From the first record through the last, copy each one exactly.

┌──
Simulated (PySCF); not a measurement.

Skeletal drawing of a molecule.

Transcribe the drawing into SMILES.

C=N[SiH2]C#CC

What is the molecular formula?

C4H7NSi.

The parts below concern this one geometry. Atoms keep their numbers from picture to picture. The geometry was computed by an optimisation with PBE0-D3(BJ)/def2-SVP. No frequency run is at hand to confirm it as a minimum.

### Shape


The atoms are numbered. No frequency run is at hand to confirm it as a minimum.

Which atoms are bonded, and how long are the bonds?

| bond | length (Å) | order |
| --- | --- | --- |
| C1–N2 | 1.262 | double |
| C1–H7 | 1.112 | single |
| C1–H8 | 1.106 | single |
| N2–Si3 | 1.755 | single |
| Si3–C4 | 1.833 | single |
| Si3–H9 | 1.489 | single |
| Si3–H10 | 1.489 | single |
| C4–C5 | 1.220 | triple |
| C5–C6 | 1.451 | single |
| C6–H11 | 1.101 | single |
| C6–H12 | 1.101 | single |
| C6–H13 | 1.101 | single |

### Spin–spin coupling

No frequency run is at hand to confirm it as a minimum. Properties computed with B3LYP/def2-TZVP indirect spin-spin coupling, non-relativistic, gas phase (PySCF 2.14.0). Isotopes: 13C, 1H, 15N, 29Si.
└──

Your response>
Simulated (PySCF); not a measurement.

Skeletal drawing of a molecule.

Transcribe the drawing into SMILES.

C=N[SiH2]C#CC

What is the molecular formula?

C4H7NSi.

The parts below concern this one geometry. Atoms keep their numbers from picture to picture. The geometry was computed by an optimisation with PBE0-D3(BJ)/def2-SVP. No frequency run is at hand to confirm it as a minimum.

### Shape


The atoms are numbered. No frequency run is at hand to confirm it as a minimum.

Which atoms are bonded, and how long are the bonds?

| bond | length (Å) | order |
| --- | --- | --- |
| C1–N2 | 1.262 | double |
| C1–H7 | 1.112 | single |
| C1–H8 | 1.106 | single |
| N2–Si3 | 1.755 | single |
| Si3–C4 | 1.833 | single |
| Si3–H9 | 1.489 | single |
| Si3–H10 | 1.489 | single |
| C4–C5 | 1.220 | triple |
| C5–C6 | 1.451 | single |
| C6–H11 | 1.101 | single |
| C6–H12 | 1.101 | single |
| C6–H13 | 1.101 | single |

### Spin–spin coupling

No frequency run is at hand to confirm it as a minimum. Properties computed with B3LYP/def2-TZVP indirect spin-spin coupling, non-relativistic, gas phase (PySCF 2.14.0). Isotopes: 13C, 1H, 15N, 29Si.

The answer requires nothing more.